Work order ▸
Take the records below and print them verbatim up to and including the line that carries "- method: TM".

◆ ◆ ◆ ◆ ◆

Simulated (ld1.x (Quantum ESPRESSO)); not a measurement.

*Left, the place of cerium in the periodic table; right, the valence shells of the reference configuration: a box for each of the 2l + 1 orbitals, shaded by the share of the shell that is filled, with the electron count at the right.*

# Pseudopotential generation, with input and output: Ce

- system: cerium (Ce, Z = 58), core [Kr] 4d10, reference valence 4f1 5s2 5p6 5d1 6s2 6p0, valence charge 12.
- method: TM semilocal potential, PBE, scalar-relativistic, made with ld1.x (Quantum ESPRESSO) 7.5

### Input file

◆ ◆ ◆ ◆ ◆

Your response ▸
Simulated (ld1.x (Quantum ESPRESSO)); not a measurement.

*Left, the place of cerium in the periodic table; right, the valence shells of the reference configuration: a box for each of the 2l + 1 orbitals, shaded by the share of the shell that is filled, with the electron count at the right.*

# Pseudopotential generation, with input and output: Ce

- system: cerium (Ce, Z = 58), core [Kr] 4d10, reference valence 4f1 5s2 5p6 5d1 6s2 6p0, valence charge 12.
- method: TM semilocal potential, PBE, scalar-relativistic, made with ld1.x (Quantum ESPRESSO) 7.5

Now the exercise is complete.